== Data for analysis ==
■ ■ ■ ■ ■ ■ ■

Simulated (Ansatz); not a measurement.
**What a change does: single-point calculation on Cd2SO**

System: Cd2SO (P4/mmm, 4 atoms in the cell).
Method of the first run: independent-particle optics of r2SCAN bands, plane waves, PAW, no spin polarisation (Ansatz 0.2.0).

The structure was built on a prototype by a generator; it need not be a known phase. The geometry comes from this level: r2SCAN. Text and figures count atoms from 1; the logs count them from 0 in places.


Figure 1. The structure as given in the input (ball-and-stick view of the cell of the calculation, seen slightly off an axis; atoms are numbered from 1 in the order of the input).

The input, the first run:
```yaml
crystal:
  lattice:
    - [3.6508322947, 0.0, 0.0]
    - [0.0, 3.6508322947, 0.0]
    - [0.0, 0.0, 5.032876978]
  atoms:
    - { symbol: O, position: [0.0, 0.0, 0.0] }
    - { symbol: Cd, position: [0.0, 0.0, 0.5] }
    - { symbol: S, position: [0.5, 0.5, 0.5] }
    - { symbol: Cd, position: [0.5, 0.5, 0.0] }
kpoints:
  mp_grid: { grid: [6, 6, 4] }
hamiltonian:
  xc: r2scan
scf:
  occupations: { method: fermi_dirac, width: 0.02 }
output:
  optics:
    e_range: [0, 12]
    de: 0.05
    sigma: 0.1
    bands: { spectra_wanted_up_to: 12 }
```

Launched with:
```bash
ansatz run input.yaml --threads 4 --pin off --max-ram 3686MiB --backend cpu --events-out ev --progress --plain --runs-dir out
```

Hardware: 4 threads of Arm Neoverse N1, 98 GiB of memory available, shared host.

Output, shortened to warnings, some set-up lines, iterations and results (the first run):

■ ■ ■ ■ ■ ■ ■

== Requirement ==
Above are the records; print exactly the lines from the line with "The input, the" to the line with "Hardware: 4 threads", including both, and nothing else.

== Exercise result ==
The input, the first run:
```yaml
crystal:
  lattice:
    - [3.6508322947, 0.0, 0.0]
    - [0.0, 3.6508322947, 0.0]
    - [0.0, 0.0, 5.032876978]
  atoms:
    - { symbol: O, position: [0.0, 0.0, 0.0] }
    - { symbol: Cd, position: [0.0, 0.0, 0.5] }
    - { symbol: S, position: [0.5, 0.5, 0.5] }
    - { symbol: Cd, position: [0.5, 0.5, 0.0] }
kpoints:
  mp_grid: { grid: [6, 6, 4] }
hamiltonian:
  xc: r2scan
scf:
  occupations: { method: fermi_dirac, width: 0.02 }
output:
  optics:
    e_range: [0, 12]
    de: 0.05
    sigma: 0.1
    bands: { spectra_wanted_up_to: 12 }
```

Launched with:
```bash
ansatz run input.yaml --threads 4 --pin off --max-ram 3686MiB --backend cpu --events-out ev --progress --plain --runs-dir out
```

Hardware: 4 threads of Arm Neoverse N1, 98 GiB of memory available, shared host.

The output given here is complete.